* _Brief_
Starting at the top of the entries below, set down each line exactly as written, and stop after the line containing "BaO, in the".

^^^^^^^^^^^^^^^^

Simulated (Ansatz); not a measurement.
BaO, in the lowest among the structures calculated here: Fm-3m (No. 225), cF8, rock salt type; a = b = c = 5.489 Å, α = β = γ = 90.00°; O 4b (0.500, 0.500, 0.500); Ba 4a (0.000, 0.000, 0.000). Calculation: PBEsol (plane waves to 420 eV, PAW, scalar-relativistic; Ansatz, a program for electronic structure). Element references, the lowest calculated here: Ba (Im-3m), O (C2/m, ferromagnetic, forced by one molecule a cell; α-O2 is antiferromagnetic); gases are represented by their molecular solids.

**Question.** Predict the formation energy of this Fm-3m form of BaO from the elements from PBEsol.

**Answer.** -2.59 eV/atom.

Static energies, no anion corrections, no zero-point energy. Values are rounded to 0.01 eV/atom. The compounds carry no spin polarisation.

^^^^^^^^^^^^^^^^

* _Answer area_
Simulated (Ansatz); not a measurement.
BaO, in the lowest among the structures calculated here: Fm-3m (No. 225), cF8, rock salt type; a = b = c = 5.489 Å, α = β = γ = 90.00°; O 4b (0.500, 0.500, 0.500); Ba 4a (0.000, 0.000, 0.000). Calculation: PBEsol (plane waves to 420 eV, PAW, scalar-relativistic; Ansatz, a program for electronic structure). Element references, the lowest calculated here: Ba (Im-3m), O (C2/m, ferromagnetic, forced by one molecule a cell; α-O2 is antiferromagnetic); gases are represented by their molecular solids.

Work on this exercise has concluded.